Action item
The entire listing below is to be reproduced exactly.

Material provided
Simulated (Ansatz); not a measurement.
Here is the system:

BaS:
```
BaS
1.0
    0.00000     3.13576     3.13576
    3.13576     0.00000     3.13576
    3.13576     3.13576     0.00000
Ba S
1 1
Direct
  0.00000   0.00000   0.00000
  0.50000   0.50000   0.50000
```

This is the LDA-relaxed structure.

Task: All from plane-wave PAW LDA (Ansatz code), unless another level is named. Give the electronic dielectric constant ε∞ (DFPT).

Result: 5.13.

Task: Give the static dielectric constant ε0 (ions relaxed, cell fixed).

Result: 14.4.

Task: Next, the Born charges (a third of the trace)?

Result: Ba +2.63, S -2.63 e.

Worked solution
Simulated (Ansatz); not a measurement.
Here is the system:

BaS:
```
BaS
1.0
    0.00000     3.13576     3.13576
    3.13576     0.00000     3.13576
    3.13576     3.13576     0.00000
Ba S
1 1
Direct
  0.00000   0.00000   0.00000
  0.50000   0.50000   0.50000
```

This is the LDA-relaxed structure.

Task: All from plane-wave PAW LDA (Ansatz code), unless another level is named. Give the electronic dielectric constant ε∞ (DFPT).

Result: 5.13.

Task: Give the static dielectric constant ε0 (ions relaxed, cell fixed).

Result: 14.4.

Task: Next, the Born charges (a third of the trace)?

Result: Ba +2.63, S -2.63 e.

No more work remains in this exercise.